== Entries shown ==
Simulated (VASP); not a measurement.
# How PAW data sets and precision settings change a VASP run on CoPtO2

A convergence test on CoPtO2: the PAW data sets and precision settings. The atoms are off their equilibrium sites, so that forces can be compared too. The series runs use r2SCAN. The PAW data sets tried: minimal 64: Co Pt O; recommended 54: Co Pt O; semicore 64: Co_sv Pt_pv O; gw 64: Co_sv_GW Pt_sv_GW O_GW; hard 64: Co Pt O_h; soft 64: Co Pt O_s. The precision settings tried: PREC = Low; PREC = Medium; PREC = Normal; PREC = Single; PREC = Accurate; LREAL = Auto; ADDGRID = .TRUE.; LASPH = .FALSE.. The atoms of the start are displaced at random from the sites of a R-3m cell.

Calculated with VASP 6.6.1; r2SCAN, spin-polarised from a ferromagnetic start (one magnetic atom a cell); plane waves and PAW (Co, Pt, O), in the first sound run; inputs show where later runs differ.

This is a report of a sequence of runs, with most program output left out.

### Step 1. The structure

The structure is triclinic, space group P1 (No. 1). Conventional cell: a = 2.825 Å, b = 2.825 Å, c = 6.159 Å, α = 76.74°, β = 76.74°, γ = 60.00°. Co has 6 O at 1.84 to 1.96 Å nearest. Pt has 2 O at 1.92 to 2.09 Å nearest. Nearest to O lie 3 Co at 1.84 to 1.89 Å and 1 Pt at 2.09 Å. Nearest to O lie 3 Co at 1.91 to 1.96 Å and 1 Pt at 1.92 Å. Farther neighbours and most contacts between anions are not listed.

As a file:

== Work item ==
Transcribe the material so that every line matches the original exactly.

== Your solution ==
Simulated (VASP); not a measurement.
# How PAW data sets and precision settings change a VASP run on CoPtO2

A convergence test on CoPtO2: the PAW data sets and precision settings. The atoms are off their equilibrium sites, so that forces can be compared too. The series runs use r2SCAN. The PAW data sets tried: minimal 64: Co Pt O; recommended 54: Co Pt O; semicore 64: Co_sv Pt_pv O; gw 64: Co_sv_GW Pt_sv_GW O_GW; hard 64: Co Pt O_h; soft 64: Co Pt O_s. The precision settings tried: PREC = Low; PREC = Medium; PREC = Normal; PREC = Single; PREC = Accurate; LREAL = Auto; ADDGRID = .TRUE.; LASPH = .FALSE.. The atoms of the start are displaced at random from the sites of a R-3m cell.

Calculated with VASP 6.6.1; r2SCAN, spin-polarised from a ferromagnetic start (one magnetic atom a cell); plane waves and PAW (Co, Pt, O), in the first sound run; inputs show where later runs differ.

This is a report of a sequence of runs, with most program output left out.

### Step 1. The structure

The structure is triclinic, space group P1 (No. 1). Conventional cell: a = 2.825 Å, b = 2.825 Å, c = 6.159 Å, α = 76.74°, β = 76.74°, γ = 60.00°. Co has 6 O at 1.84 to 1.96 Å nearest. Pt has 2 O at 1.92 to 2.09 Å nearest. Nearest to O lie 3 Co at 1.84 to 1.89 Å and 1 Pt at 2.09 Å. Nearest to O lie 3 Co at 1.91 to 1.96 Å and 1 Pt at 1.92 Å. Farther neighbours and most contacts between anions are not listed.

As a file:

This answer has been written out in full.